Brief — Give back the lines of the records exactly, starting at the first and ending at the one with "B. 156 cm⁻¹".

Listed records —
===

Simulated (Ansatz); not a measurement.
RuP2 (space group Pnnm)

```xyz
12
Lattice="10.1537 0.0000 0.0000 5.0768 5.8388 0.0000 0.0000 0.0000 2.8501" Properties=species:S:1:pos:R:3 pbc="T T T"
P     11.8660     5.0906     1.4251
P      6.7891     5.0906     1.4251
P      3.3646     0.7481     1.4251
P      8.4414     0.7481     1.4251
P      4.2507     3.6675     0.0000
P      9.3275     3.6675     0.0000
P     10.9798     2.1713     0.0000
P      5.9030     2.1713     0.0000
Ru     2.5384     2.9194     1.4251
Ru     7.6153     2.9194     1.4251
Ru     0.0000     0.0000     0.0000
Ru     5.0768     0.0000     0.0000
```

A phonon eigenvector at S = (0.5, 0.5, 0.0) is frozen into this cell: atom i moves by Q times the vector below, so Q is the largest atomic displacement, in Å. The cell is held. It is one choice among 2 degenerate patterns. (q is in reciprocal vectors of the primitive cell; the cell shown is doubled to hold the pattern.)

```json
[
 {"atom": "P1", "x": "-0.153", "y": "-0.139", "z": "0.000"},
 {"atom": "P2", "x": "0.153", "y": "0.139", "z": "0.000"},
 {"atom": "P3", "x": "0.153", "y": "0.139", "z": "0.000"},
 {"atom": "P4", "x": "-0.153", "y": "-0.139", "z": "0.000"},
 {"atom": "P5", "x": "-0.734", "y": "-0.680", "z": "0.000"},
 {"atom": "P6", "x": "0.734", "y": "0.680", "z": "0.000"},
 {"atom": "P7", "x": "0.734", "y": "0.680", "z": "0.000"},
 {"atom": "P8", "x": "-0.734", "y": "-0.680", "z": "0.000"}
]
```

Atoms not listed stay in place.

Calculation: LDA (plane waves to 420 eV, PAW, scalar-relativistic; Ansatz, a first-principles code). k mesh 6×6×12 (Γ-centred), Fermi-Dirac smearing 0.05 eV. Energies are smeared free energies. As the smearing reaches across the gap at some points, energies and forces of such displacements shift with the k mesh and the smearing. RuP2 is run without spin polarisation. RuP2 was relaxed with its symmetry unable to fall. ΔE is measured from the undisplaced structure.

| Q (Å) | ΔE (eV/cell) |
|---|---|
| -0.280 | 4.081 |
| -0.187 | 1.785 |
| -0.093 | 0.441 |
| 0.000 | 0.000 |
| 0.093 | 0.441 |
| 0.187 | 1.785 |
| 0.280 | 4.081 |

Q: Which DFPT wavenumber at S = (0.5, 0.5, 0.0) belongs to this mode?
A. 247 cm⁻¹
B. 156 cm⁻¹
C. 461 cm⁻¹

===

Written answer —
Simulated (Ansatz); not a measurement.
RuP2 (space group Pnnm)

```xyz
12
Lattice="10.1537 0.0000 0.0000 5.0768 5.8388 0.0000 0.0000 0.0000 2.8501" Properties=species:S:1:pos:R:3 pbc="T T T"
P     11.8660     5.0906     1.4251
P      6.7891     5.0906     1.4251
P      3.3646     0.7481     1.4251
P      8.4414     0.7481     1.4251
P      4.2507     3.6675     0.0000
P      9.3275     3.6675     0.0000
P     10.9798     2.1713     0.0000
P      5.9030     2.1713     0.0000
Ru     2.5384     2.9194     1.4251
Ru     7.6153     2.9194     1.4251
Ru     0.0000     0.0000     0.0000
Ru     5.0768     0.0000     0.0000
```

A phonon eigenvector at S = (0.5, 0.5, 0.0) is frozen into this cell: atom i moves by Q times the vector below, so Q is the largest atomic displacement, in Å. The cell is held. It is one choice among 2 degenerate patterns. (q is in reciprocal vectors of the primitive cell; the cell shown is doubled to hold the pattern.)

```json
[
 {"atom": "P1", "x": "-0.153", "y": "-0.139", "z": "0.000"},
 {"atom": "P2", "x": "0.153", "y": "0.139", "z": "0.000"},
 {"atom": "P3", "x": "0.153", "y": "0.139", "z": "0.000"},
 {"atom": "P4", "x": "-0.153", "y": "-0.139", "z": "0.000"},
 {"atom": "P5", "x": "-0.734", "y": "-0.680", "z": "0.000"},
 {"atom": "P6", "x": "0.734", "y": "0.680", "z": "0.000"},
 {"atom": "P7", "x": "0.734", "y": "0.680", "z": "0.000"},
 {"atom": "P8", "x": "-0.734", "y": "-0.680", "z": "0.000"}
]
```

Atoms not listed stay in place.

Calculation: LDA (plane waves to 420 eV, PAW, scalar-relativistic; Ansatz, a first-principles code). k mesh 6×6×12 (Γ-centred), Fermi-Dirac smearing 0.05 eV. Energies are smeared free energies. As the smearing reaches across the gap at some points, energies and forces of such displacements shift with the k mesh and the smearing. RuP2 is run without spin polarisation. RuP2 was relaxed with its symmetry unable to fall. ΔE is measured from the undisplaced structure.

| Q (Å) | ΔE (eV/cell) |
|---|---|
| -0.280 | 4.081 |
| -0.187 | 1.785 |
| -0.093 | 0.441 |
| 0.000 | 0.000 |
| 0.093 | 0.441 |
| 0.187 | 1.785 |
| 0.280 | 4.081 |

Q: Which DFPT wavenumber at S = (0.5, 0.5, 0.0) belongs to this mode?
A. 247 cm⁻¹
B. 156 cm⁻¹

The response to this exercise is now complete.